**Task item**: All of the records must be repeated exactly as they read.

**Dataset**:
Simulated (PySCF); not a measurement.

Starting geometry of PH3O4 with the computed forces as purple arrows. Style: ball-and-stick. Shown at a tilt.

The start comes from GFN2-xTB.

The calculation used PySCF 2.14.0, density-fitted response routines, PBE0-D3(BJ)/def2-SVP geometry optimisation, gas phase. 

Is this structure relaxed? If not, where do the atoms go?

**Written response**:
Simulated (PySCF); not a measurement.

Starting geometry of PH3O4 with the computed forces as purple arrows. Style: ball-and-stick. Shown at a tilt.

The start comes from GFN2-xTB.

The calculation used PySCF 2.14.0, density-fitted response routines, PBE0-D3(BJ)/def2-SVP geometry optimisation, gas phase. 

Is this structure relaxed? If not, where do the atoms go?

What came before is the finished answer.